--

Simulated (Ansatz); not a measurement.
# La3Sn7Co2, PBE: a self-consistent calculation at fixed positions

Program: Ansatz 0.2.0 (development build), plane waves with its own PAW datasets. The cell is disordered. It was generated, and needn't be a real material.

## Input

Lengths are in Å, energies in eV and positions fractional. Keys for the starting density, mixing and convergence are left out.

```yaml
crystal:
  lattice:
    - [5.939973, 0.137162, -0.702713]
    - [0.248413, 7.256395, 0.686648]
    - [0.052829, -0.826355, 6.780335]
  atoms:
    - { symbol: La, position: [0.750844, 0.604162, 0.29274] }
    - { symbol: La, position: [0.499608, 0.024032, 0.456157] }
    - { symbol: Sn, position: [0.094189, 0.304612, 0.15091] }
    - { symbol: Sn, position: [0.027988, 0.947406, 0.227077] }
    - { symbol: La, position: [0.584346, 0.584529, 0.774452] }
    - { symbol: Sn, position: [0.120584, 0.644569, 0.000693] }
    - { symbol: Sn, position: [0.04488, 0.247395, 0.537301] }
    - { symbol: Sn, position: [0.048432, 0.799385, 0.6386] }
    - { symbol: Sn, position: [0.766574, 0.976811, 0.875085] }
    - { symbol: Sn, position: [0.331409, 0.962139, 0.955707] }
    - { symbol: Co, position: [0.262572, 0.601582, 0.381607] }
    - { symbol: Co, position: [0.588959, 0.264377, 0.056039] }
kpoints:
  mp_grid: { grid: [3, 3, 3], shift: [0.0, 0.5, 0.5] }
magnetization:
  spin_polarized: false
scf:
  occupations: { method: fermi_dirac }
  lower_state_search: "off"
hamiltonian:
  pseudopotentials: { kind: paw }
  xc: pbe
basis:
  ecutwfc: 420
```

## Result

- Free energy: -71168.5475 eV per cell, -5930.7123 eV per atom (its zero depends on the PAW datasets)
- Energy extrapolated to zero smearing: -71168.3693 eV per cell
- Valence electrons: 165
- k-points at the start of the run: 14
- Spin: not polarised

--

* [Action item] Your reply must contain exactly the lines from the first line of the data through the line holding "Lengths are in", and nothing more.

* [Worked solution]
Simulated (Ansatz); not a measurement.
# La3Sn7Co2, PBE: a self-consistent calculation at fixed positions

Program: Ansatz 0.2.0 (development build), plane waves with its own PAW datasets. The cell is disordered. It was generated, and needn't be a real material.

## Input

Lengths are in Å, energies in eV and positions fractional. Keys for the starting density, mixing and convergence are left out.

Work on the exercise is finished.